%%
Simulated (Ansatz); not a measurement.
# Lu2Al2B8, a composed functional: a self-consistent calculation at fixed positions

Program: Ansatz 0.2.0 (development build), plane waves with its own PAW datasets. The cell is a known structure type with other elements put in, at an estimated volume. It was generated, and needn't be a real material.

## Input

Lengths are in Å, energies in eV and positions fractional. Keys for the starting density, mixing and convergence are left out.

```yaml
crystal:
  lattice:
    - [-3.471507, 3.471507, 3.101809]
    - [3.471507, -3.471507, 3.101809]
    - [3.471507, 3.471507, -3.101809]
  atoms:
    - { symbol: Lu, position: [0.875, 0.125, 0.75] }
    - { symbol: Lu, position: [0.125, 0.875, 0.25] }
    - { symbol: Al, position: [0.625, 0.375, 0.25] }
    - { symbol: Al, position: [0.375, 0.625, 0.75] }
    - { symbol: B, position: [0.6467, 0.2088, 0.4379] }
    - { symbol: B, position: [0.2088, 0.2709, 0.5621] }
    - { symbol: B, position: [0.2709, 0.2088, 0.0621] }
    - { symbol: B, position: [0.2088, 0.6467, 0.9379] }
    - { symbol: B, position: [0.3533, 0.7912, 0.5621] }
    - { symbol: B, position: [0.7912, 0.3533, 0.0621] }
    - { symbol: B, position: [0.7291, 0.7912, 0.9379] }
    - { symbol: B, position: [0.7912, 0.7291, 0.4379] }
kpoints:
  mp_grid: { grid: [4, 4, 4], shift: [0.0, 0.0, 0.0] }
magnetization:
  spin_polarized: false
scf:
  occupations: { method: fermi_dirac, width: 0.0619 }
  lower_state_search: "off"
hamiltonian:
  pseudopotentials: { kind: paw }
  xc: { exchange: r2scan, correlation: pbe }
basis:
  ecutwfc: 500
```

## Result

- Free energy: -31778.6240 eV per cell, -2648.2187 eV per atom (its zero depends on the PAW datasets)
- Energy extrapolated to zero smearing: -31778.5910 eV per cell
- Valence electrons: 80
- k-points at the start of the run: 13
%%

— Brief —
Your output should consist solely of the lines from the beginning of the entries through the line containing "- Valence electrons: 80", reproduced exactly.

— Task answer —
Simulated (Ansatz); not a measurement.
# Lu2Al2B8, a composed functional: a self-consistent calculation at fixed positions

Program: Ansatz 0.2.0 (development build), plane waves with its own PAW datasets. The cell is a known structure type with other elements put in, at an estimated volume. It was generated, and needn't be a real material.

## Input

Lengths are in Å, energies in eV and positions fractional. Keys for the starting density, mixing and convergence are left out.

```yaml
crystal:
  lattice:
    - [-3.471507, 3.471507, 3.101809]
    - [3.471507, -3.471507, 3.101809]
    - [3.471507, 3.471507, -3.101809]
  atoms:
    - { symbol: Lu, position: [0.875, 0.125, 0.75] }
    - { symbol: Lu, position: [0.125, 0.875, 0.25] }
    - { symbol: Al, position: [0.625, 0.375, 0.25] }
    - { symbol: Al, position: [0.375, 0.625, 0.75] }
    - { symbol: B, position: [0.6467, 0.2088, 0.4379] }
    - { symbol: B, position: [0.2088, 0.2709, 0.5621] }
    - { symbol: B, position: [0.2709, 0.2088, 0.0621] }
    - { symbol: B, position: [0.2088, 0.6467, 0.9379] }
    - { symbol: B, position: [0.3533, 0.7912, 0.5621] }
    - { symbol: B, position: [0.7912, 0.3533, 0.0621] }
    - { symbol: B, position: [0.7291, 0.7912, 0.9379] }
    - { symbol: B, position: [0.7912, 0.7291, 0.4379] }
kpoints:
  mp_grid: { grid: [4, 4, 4], shift: [0.0, 0.0, 0.0] }
magnetization:
  spin_polarized: false
scf:
  occupations: { method: fermi_dirac, width: 0.0619 }
  lower_state_search: "off"
hamiltonian:
  pseudopotentials: { kind: paw }
  xc: { exchange: r2scan, correlation: pbe }
basis:
  ecutwfc: 500
```

## Result

- Free energy: -31778.6240 eV per cell, -2648.2187 eV per atom (its zero depends on the PAW datasets)
- Energy extrapolated to zero smearing: -31778.5910 eV per cell
- Valence electrons: 80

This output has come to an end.